ACTION ITEM:
From the line below that contains "In the superlattice" to the line that contains "type of alignment.", repeat every line exactly, both ends included, and nothing else.

** Opening ENTRIES SHOWN block **

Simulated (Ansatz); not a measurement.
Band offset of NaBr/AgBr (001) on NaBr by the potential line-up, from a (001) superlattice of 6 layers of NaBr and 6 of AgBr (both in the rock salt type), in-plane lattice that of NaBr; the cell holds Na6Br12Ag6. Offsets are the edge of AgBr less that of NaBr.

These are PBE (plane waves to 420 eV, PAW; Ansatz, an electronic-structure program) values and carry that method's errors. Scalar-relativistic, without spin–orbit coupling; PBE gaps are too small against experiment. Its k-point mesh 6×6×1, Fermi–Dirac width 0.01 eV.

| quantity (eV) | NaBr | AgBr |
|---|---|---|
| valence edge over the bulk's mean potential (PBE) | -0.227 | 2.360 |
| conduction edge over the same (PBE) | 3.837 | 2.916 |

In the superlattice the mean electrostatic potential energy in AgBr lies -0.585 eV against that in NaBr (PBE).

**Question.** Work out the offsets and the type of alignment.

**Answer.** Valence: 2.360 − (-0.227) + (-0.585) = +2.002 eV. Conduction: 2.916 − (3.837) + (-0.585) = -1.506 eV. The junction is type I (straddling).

** Closing ENTRIES SHOWN block **

SOLUTION:
In the superlattice the mean electrostatic potential energy in AgBr lies -0.585 eV against that in NaBr (PBE).

**Question.** Work out the offsets and the type of alignment.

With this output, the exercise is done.